ENTRIES PROVIDED Block Start

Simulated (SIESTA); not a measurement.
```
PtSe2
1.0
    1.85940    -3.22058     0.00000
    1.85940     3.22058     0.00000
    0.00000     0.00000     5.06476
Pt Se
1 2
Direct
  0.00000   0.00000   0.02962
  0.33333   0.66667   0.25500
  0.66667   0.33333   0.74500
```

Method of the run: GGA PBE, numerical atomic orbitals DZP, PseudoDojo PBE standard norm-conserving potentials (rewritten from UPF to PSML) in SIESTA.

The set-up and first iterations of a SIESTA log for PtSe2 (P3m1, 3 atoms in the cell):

ENTRIES PROVIDED Block End

» ACTIVITY
Every line from the first through the one containing "Method of the" in the listing above must be given again exactly, with nothing else alongside.

» WRITTEN ANSWER
Simulated (SIESTA); not a measurement.
```
PtSe2
1.0
    1.85940    -3.22058     0.00000
    1.85940     3.22058     0.00000
    0.00000     0.00000     5.06476
Pt Se
1 2
Direct
  0.00000   0.00000   0.02962
  0.33333   0.66667   0.25500
  0.66667   0.33333   0.74500
```

Method of the run: GGA PBE, numerical atomic orbitals DZP, PseudoDojo PBE standard norm-conserving potentials (rewritten from UPF to PSML) in SIESTA.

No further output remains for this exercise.